══════════════════════════════

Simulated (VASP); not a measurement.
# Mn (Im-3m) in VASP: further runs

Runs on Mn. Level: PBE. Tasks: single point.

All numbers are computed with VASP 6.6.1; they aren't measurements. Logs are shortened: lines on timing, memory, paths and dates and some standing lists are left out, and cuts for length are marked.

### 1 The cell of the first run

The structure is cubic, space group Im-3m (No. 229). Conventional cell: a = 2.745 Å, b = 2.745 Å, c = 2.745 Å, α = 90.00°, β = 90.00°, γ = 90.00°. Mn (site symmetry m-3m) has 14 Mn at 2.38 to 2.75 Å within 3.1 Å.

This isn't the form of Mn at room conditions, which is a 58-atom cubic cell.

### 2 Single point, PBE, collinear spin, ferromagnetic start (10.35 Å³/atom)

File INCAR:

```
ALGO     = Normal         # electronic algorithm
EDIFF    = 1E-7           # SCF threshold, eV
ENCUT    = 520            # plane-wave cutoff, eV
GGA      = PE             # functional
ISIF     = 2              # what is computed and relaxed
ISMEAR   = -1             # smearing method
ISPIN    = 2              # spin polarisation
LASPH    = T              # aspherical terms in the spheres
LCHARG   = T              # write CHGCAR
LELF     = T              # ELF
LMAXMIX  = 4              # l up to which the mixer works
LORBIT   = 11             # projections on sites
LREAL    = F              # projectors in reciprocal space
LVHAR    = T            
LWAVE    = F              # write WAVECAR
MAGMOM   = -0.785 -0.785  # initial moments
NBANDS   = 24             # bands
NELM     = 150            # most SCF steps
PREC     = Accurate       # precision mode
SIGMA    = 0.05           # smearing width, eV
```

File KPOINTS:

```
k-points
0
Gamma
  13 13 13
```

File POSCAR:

══════════════════════════════

Output the records above exactly, from their first line through the line that contains "### 1 The cell of the first run", and add nothing.

### [Task output]
Simulated (VASP); not a measurement.
# Mn (Im-3m) in VASP: further runs

Runs on Mn. Level: PBE. Tasks: single point.

All numbers are computed with VASP 6.6.1; they aren't measurements. Logs are shortened: lines on timing, memory, paths and dates and some standing lists are left out, and cuts for length are marked.

### 1 The cell of the first run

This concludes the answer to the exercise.